================================

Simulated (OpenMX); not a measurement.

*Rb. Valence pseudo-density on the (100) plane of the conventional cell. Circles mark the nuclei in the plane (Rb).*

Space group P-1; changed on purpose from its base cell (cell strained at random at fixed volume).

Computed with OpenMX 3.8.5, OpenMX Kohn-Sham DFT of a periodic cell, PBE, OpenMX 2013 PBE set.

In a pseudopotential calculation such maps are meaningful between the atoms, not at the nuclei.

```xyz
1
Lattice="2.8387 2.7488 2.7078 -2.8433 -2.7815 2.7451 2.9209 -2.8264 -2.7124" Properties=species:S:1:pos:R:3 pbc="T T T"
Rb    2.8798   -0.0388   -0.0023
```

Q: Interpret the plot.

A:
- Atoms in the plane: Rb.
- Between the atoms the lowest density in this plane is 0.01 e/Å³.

================================

• Work task:
Reproduce, word for word and in full, only the lines above that start at the line with "In a pseudopotential" and run through the line with "- Atoms in the plane: Rb.", both ends included.

• Exercise response:
In a pseudopotential calculation such maps are meaningful between the atoms, not at the nuclei.

```xyz
1
Lattice="2.8387 2.7488 2.7078 -2.8433 -2.7815 2.7451 2.9209 -2.8264 -2.7124" Properties=species:S:1:pos:R:3 pbc="T T T"
Rb    2.8798   -0.0388   -0.0023
```

Q: Interpret the plot.

A:
- Atoms in the plane: Rb.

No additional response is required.